= BRIEF =
Give the data again exactly, stopping after the "- Free energy: -35508.7174" line.

PROVIDED RECORDS START

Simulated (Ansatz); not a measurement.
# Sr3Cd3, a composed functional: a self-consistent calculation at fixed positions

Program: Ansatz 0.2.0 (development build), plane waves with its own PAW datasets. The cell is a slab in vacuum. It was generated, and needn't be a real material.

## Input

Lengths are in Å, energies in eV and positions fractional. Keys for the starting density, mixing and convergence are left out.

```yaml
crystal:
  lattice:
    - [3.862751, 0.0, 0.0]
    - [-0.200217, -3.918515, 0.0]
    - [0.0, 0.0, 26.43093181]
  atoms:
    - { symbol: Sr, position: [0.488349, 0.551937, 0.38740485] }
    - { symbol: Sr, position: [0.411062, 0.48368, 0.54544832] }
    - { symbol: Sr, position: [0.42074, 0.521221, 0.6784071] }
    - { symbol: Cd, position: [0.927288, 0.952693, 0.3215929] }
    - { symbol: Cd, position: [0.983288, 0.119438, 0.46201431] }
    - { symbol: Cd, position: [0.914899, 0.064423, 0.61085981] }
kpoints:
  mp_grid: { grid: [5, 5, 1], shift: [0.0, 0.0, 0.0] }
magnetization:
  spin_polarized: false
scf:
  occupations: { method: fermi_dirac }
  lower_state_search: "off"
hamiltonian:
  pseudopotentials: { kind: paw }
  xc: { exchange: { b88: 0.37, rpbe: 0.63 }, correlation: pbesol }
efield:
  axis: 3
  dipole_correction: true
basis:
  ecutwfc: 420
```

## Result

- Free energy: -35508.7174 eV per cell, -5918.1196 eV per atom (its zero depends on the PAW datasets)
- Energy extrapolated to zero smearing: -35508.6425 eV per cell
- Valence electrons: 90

PROVIDED RECORDS END

= ANSWER BOX =
Simulated (Ansatz); not a measurement.
# Sr3Cd3, a composed functional: a self-consistent calculation at fixed positions

Program: Ansatz 0.2.0 (development build), plane waves with its own PAW datasets. The cell is a slab in vacuum. It was generated, and needn't be a real material.

## Input

Lengths are in Å, energies in eV and positions fractional. Keys for the starting density, mixing and convergence are left out.

```yaml
crystal:
  lattice:
    - [3.862751, 0.0, 0.0]
    - [-0.200217, -3.918515, 0.0]
    - [0.0, 0.0, 26.43093181]
  atoms:
    - { symbol: Sr, position: [0.488349, 0.551937, 0.38740485] }
    - { symbol: Sr, position: [0.411062, 0.48368, 0.54544832] }
    - { symbol: Sr, position: [0.42074, 0.521221, 0.6784071] }
    - { symbol: Cd, position: [0.927288, 0.952693, 0.3215929] }
    - { symbol: Cd, position: [0.983288, 0.119438, 0.46201431] }
    - { symbol: Cd, position: [0.914899, 0.064423, 0.61085981] }
kpoints:
  mp_grid: { grid: [5, 5, 1], shift: [0.0, 0.0, 0.0] }
magnetization:
  spin_polarized: false
scf:
  occupations: { method: fermi_dirac }
  lower_state_search: "off"
hamiltonian:
  pseudopotentials: { kind: paw }
  xc: { exchange: { b88: 0.37, rpbe: 0.63 }, correlation: pbesol }
efield:
  axis: 3
  dipole_correction: true
basis:
  ecutwfc: 420
```

## Result

- Free energy: -35508.7174 eV per cell, -5918.1196 eV per atom (its zero depends on the PAW datasets)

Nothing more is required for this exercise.